Entries provided:
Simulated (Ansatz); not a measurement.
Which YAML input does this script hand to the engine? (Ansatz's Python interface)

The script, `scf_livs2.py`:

Activity:
Every entry should be retyped exactly as shown.

Answer box:
Simulated (Ansatz); not a measurement.
Which YAML input does this script hand to the engine? (Ansatz's Python interface)

The script, `scf_livs2.py`:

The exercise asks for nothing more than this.